• _RECORD EXCERPTS_
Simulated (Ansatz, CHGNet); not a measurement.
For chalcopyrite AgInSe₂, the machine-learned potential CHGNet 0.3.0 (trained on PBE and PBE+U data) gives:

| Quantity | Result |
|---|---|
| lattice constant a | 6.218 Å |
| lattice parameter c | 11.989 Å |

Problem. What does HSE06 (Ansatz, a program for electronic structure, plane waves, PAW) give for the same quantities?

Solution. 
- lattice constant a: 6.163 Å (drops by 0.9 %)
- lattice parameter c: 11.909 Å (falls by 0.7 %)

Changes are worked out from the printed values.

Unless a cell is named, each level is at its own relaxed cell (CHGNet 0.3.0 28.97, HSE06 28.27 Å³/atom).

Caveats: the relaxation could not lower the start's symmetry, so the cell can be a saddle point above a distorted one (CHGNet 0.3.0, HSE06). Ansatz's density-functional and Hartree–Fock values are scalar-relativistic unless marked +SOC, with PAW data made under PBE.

• _ASSIGNED TASK_
Print, without alteration, only the lines above between the one holding "- lattice constant" and the one holding "Unless a cell", inclusive.

• _TASK RESULT_
- lattice constant a: 6.163 Å (drops by 0.9 %)
- lattice parameter c: 11.909 Å (falls by 0.7 %)

Changes are worked out from the printed values.

Unless a cell is named, each level is at its own relaxed cell (CHGNet 0.3.0 28.97, HSE06 28.27 Å³/atom).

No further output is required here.